▶ [Assigned task]
When you reach the line containing "From the valence edge to" in the entries below, start writing out each line exactly, and stop after the line containing "5.05 | 9.22 |".

***** Information shown

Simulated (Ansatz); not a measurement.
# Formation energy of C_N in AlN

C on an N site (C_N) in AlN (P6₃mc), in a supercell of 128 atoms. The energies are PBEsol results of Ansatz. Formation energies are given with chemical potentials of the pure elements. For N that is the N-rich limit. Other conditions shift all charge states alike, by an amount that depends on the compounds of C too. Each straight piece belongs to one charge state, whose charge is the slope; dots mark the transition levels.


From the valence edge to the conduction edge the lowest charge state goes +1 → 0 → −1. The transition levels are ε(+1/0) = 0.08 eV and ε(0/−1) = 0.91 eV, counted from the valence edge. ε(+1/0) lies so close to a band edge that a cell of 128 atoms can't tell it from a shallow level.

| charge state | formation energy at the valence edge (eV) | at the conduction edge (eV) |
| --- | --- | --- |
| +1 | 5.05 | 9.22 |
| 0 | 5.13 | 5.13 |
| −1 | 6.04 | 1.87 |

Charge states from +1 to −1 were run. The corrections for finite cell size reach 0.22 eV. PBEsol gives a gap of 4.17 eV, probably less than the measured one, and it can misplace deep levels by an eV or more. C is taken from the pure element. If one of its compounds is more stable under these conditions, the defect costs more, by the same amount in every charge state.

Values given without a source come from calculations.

**********

▶ [Exercise response]
From the valence edge to the conduction edge the lowest charge state goes +1 → 0 → −1. The transition levels are ε(+1/0) = 0.08 eV and ε(0/−1) = 0.91 eV, counted from the valence edge. ε(+1/0) lies so close to a band edge that a cell of 128 atoms can't tell it from a shallow level.

| charge state | formation energy at the valence edge (eV) | at the conduction edge (eV) |
| --- | --- | --- |
| +1 | 5.05 | 9.22 |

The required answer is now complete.